▶ WORK TASK
Set out exactly every line of the entries below, starting at the line that holds "- L, v1 HSE06: -2.12" and stopping after the line that holds "- K, c1 HSE06: 2.35".

▶ INFORMATION PROVIDED
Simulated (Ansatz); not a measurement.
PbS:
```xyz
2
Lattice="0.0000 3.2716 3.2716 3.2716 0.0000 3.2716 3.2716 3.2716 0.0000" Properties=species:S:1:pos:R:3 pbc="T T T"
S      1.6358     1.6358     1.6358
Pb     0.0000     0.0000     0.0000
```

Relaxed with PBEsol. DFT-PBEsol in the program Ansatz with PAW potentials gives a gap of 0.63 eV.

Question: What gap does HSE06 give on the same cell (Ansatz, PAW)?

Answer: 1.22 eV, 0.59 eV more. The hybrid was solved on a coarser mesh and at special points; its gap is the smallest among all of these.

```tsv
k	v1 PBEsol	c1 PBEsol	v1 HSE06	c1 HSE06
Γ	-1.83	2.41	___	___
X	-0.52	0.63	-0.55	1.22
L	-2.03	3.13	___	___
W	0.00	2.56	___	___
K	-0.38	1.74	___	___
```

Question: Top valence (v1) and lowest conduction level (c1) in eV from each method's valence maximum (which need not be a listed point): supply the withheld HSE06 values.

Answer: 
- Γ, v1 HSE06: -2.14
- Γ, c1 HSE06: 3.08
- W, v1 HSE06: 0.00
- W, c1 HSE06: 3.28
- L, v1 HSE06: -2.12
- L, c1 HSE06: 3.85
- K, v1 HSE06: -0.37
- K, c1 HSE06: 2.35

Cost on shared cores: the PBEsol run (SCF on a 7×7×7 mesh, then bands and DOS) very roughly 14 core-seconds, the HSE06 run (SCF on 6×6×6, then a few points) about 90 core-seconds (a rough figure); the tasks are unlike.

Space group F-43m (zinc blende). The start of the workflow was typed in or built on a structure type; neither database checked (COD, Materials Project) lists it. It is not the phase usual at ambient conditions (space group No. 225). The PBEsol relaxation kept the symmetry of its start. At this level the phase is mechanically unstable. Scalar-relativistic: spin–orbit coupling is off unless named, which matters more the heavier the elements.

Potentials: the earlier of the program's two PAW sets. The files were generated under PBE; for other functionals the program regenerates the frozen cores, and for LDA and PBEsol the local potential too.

▶ ANSWER AREA
- L, v1 HSE06: -2.12
- L, c1 HSE06: 3.85
- K, v1 HSE06: -0.37
- K, c1 HSE06: 2.35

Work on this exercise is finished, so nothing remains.